-- Brief --
Copy out every entry, keeping each character the same.

********

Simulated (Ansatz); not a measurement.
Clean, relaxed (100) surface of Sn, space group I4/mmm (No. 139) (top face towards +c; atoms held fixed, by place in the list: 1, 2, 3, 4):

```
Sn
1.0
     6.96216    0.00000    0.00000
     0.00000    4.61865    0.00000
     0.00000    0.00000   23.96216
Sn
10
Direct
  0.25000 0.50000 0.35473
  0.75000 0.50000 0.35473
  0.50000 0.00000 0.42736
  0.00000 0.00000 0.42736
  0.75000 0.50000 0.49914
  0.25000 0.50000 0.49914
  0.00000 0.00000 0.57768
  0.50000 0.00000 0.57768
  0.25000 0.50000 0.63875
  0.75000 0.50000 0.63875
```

********

-- Response box --
Simulated (Ansatz); not a measurement.
Clean, relaxed (100) surface of Sn, space group I4/mmm (No. 139) (top face towards +c; atoms held fixed, by place in the list: 1, 2, 3, 4):

```
Sn
1.0
     6.96216    0.00000    0.00000
     0.00000    4.61865    0.00000
     0.00000    0.00000   23.96216
Sn
10
Direct
  0.25000 0.50000 0.35473
  0.75000 0.50000 0.35473
  0.50000 0.00000 0.42736
  0.00000 0.00000 0.42736
  0.75000 0.50000 0.49914
  0.25000 0.50000 0.49914
  0.00000 0.00000 0.57768
  0.50000 0.00000 0.57768
  0.25000 0.50000 0.63875
  0.75000 0.50000 0.63875
```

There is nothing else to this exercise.